### Assignment
Output the data below exactly.

_ _ _ _ _ _ _

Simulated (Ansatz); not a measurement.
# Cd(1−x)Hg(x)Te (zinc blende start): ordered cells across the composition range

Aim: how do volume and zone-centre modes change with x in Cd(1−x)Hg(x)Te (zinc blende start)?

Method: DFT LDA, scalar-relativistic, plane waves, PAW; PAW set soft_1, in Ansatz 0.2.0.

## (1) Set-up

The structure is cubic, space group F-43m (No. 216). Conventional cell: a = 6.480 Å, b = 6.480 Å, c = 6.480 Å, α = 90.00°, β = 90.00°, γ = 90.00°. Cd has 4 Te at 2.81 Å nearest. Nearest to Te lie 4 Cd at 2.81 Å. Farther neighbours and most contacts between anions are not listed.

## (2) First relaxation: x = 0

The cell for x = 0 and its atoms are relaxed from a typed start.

_ _ _ _ _ _ _

### Reply
Simulated (Ansatz); not a measurement.
# Cd(1−x)Hg(x)Te (zinc blende start): ordered cells across the composition range

Aim: how do volume and zone-centre modes change with x in Cd(1−x)Hg(x)Te (zinc blende start)?

Method: DFT LDA, scalar-relativistic, plane waves, PAW; PAW set soft_1, in Ansatz 0.2.0.

## (1) Set-up

The structure is cubic, space group F-43m (No. 216). Conventional cell: a = 6.480 Å, b = 6.480 Å, c = 6.480 Å, α = 90.00°, β = 90.00°, γ = 90.00°. Cd has 4 Te at 2.81 Å nearest. Nearest to Te lie 4 Cd at 2.81 Å. Farther neighbours and most contacts between anions are not listed.

## (2) First relaxation: x = 0

The cell for x = 0 and its atoms are relaxed from a typed start.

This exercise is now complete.